■ Work order
Before you finish, make sure every line below has been written out exactly.

- Opening Delimiter -
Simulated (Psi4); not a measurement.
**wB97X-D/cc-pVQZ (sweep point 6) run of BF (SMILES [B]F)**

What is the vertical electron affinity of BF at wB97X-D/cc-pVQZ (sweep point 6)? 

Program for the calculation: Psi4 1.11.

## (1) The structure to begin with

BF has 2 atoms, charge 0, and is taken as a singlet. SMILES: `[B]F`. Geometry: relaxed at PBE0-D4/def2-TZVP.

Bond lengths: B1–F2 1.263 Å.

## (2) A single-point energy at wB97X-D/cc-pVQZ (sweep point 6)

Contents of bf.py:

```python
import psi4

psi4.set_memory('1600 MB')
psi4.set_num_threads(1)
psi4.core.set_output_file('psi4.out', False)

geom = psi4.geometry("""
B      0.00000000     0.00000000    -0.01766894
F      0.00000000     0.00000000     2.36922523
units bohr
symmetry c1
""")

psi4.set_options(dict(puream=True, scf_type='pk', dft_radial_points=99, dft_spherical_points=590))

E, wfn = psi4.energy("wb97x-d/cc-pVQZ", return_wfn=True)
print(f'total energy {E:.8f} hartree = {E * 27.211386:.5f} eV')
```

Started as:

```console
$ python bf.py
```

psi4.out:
- Closing Delimiter -

■ Answer section
Simulated (Psi4); not a measurement.
**wB97X-D/cc-pVQZ (sweep point 6) run of BF (SMILES [B]F)**

What is the vertical electron affinity of BF at wB97X-D/cc-pVQZ (sweep point 6)? 

Program for the calculation: Psi4 1.11.

## (1) The structure to begin with

BF has 2 atoms, charge 0, and is taken as a singlet. SMILES: `[B]F`. Geometry: relaxed at PBE0-D4/def2-TZVP.

Bond lengths: B1–F2 1.263 Å.

## (2) A single-point energy at wB97X-D/cc-pVQZ (sweep point 6)

Contents of bf.py:

```python
import psi4

psi4.set_memory('1600 MB')
psi4.set_num_threads(1)
psi4.core.set_output_file('psi4.out', False)

geom = psi4.geometry("""
B      0.00000000     0.00000000    -0.01766894
F      0.00000000     0.00000000     2.36922523
units bohr
symmetry c1
""")

psi4.set_options(dict(puream=True, scf_type='pk', dft_radial_points=99, dft_spherical_points=590))

E, wfn = psi4.energy("wb97x-d/cc-pVQZ", return_wfn=True)
print(f'total energy {E:.8f} hartree = {E * 27.211386:.5f} eV')
```

Started as:

```console
$ python bf.py
```

psi4.out:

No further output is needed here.